» STUDY MATERIAL
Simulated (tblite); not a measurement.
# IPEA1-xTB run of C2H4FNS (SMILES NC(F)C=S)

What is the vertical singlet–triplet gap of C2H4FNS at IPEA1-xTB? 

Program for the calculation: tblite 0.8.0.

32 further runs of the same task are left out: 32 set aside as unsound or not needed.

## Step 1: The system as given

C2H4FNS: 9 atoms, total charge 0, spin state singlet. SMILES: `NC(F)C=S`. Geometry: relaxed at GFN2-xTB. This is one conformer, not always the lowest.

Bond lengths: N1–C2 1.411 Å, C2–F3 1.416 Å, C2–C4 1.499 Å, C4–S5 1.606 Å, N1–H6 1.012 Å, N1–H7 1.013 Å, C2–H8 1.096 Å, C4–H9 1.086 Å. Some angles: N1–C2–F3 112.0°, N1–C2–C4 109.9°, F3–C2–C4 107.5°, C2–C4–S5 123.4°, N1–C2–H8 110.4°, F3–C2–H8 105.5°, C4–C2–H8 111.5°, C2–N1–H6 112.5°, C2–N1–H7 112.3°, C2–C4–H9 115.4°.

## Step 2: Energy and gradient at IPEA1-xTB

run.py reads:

» TASK ITEM
Quote exactly the first line of the entries and every line after it, stopping with the line that contains "## Step 1: The system as given".

» WRITTEN SOLUTION
Simulated (tblite); not a measurement.
# IPEA1-xTB run of C2H4FNS (SMILES NC(F)C=S)

What is the vertical singlet–triplet gap of C2H4FNS at IPEA1-xTB? 

Program for the calculation: tblite 0.8.0.

32 further runs of the same task are left out: 32 set aside as unsound or not needed.

## Step 1: The system as given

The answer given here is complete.